■ Material supplied
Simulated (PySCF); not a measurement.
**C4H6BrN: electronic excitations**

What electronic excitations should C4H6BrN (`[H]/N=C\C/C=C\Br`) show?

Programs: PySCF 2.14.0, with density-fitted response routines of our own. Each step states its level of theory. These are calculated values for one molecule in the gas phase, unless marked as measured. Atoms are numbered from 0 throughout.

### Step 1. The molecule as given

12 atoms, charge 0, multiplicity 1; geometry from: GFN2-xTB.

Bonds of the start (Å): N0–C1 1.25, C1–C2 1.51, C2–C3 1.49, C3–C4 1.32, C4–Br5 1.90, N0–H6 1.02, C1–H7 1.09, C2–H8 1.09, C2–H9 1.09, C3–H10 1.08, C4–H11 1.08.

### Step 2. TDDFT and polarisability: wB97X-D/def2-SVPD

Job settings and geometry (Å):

■ Action item
All of the records must be retyped exactly as they are.

■ Expected answer
Simulated (PySCF); not a measurement.
**C4H6BrN: electronic excitations**

What electronic excitations should C4H6BrN (`[H]/N=C\C/C=C\Br`) show?

Programs: PySCF 2.14.0, with density-fitted response routines of our own. Each step states its level of theory. These are calculated values for one molecule in the gas phase, unless marked as measured. Atoms are numbered from 0 throughout.

### Step 1. The molecule as given

12 atoms, charge 0, multiplicity 1; geometry from: GFN2-xTB.

Bonds of the start (Å): N0–C1 1.25, C1–C2 1.51, C2–C3 1.49, C3–C4 1.32, C4–Br5 1.90, N0–H6 1.02, C1–H7 1.09, C2–H8 1.09, C2–H9 1.09, C3–H10 1.08, C4–H11 1.08.

### Step 2. TDDFT and polarisability: wB97X-D/def2-SVPD

Job settings and geometry (Å):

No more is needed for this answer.